ASSIGNED TASK
Your task is to repeat exactly the lines below between the line holding "This geometry comes" and the line holding "## 5. Grid point (−2.04 Å, 0.00 Å)", inclusive, and only those.

INFORMATION SUPPLIED
··········
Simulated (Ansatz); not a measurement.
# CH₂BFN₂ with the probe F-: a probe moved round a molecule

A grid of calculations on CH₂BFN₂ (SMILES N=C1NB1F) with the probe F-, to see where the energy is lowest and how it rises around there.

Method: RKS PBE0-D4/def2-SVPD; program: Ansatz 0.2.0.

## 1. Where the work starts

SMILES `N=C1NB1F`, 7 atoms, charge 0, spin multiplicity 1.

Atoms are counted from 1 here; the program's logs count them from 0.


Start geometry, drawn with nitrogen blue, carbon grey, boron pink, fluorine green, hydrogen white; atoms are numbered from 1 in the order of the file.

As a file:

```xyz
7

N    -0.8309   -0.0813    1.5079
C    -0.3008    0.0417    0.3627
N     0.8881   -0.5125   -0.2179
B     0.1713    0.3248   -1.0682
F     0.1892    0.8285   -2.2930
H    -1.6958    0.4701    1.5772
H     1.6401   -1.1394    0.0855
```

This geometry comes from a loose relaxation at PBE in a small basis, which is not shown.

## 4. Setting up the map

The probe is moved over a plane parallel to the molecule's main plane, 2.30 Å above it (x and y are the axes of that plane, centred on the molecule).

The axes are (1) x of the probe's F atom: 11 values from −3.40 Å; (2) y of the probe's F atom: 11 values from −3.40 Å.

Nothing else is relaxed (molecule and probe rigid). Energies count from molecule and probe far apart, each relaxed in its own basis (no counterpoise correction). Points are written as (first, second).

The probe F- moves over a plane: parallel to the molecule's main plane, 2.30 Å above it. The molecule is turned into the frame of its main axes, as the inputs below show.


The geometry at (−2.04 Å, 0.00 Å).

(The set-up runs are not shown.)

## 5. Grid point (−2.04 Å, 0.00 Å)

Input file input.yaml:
··········

EXERCISE SOLUTION
This geometry comes from a loose relaxation at PBE in a small basis, which is not shown.

## 4. Setting up the map

The probe is moved over a plane parallel to the molecule's main plane, 2.30 Å above it (x and y are the axes of that plane, centred on the molecule).

The axes are (1) x of the probe's F atom: 11 values from −3.40 Å; (2) y of the probe's F atom: 11 values from −3.40 Å.

Nothing else is relaxed (molecule and probe rigid). Energies count from molecule and probe far apart, each relaxed in its own basis (no counterpoise correction). Points are written as (first, second).

The probe F- moves over a plane: parallel to the molecule's main plane, 2.30 Å above it. The molecule is turned into the frame of its main axes, as the inputs below show.


The geometry at (−2.04 Å, 0.00 Å).

(The set-up runs are not shown.)

## 5. Grid point (−2.04 Å, 0.00 Å)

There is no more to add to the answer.